Required action:
Transcribe exactly the lines that fall between the one holding "- Valence electrons: 110" and the one holding "-6.10 | 0.00 |", inclusive, from the entries below.

Data under study:
---*---

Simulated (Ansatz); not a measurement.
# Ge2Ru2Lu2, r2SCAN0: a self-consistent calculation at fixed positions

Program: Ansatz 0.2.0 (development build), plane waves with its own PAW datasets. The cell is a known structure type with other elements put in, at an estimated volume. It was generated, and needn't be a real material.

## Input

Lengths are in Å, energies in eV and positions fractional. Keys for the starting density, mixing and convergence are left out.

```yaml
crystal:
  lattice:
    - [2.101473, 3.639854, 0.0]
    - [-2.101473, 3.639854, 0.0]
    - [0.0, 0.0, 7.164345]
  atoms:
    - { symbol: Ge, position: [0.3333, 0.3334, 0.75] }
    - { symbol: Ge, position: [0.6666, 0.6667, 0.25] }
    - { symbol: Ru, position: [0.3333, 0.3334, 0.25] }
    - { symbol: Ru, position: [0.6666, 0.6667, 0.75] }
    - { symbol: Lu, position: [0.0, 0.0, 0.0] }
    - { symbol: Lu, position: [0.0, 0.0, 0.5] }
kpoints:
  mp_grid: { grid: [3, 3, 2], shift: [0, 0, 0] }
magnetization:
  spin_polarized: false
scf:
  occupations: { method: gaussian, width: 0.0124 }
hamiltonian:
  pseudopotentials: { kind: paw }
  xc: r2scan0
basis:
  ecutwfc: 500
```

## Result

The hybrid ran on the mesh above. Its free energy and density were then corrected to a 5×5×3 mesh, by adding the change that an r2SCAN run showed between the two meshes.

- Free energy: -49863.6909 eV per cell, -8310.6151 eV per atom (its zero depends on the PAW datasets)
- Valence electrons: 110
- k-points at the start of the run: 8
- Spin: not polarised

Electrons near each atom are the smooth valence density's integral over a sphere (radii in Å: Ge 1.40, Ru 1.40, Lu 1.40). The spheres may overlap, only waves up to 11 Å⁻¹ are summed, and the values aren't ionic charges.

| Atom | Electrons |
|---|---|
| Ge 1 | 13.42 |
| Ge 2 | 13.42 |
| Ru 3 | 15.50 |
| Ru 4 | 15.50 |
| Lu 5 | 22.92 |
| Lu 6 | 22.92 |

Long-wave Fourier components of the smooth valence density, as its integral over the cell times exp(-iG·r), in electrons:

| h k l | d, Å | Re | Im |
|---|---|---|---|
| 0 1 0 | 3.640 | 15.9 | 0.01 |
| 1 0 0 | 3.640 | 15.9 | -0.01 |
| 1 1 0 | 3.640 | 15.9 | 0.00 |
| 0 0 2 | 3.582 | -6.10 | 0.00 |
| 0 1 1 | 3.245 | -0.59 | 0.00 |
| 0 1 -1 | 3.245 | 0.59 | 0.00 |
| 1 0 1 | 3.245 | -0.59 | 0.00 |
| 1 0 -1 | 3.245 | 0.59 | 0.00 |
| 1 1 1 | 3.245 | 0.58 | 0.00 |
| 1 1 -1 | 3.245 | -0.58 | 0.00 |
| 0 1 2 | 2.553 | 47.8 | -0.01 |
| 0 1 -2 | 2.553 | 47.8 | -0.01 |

---*---

Answer space:
- Valence electrons: 110
- k-points at the start of the run: 8
- Spin: not polarised

Electrons near each atom are the smooth valence density's integral over a sphere (radii in Å: Ge 1.40, Ru 1.40, Lu 1.40). The spheres may overlap, only waves up to 11 Å⁻¹ are summed, and the values aren't ionic charges.

| Atom | Electrons |
|---|---|
| Ge 1 | 13.42 |
| Ge 2 | 13.42 |
| Ru 3 | 15.50 |
| Ru 4 | 15.50 |
| Lu 5 | 22.92 |
| Lu 6 | 22.92 |

Long-wave Fourier components of the smooth valence density, as its integral over the cell times exp(-iG·r), in electrons:

| h k l | d, Å | Re | Im |
|---|---|---|---|
| 0 1 0 | 3.640 | 15.9 | 0.01 |
| 1 0 0 | 3.640 | 15.9 | -0.01 |
| 1 1 0 | 3.640 | 15.9 | 0.00 |
| 0 0 2 | 3.582 | -6.10 | 0.00 |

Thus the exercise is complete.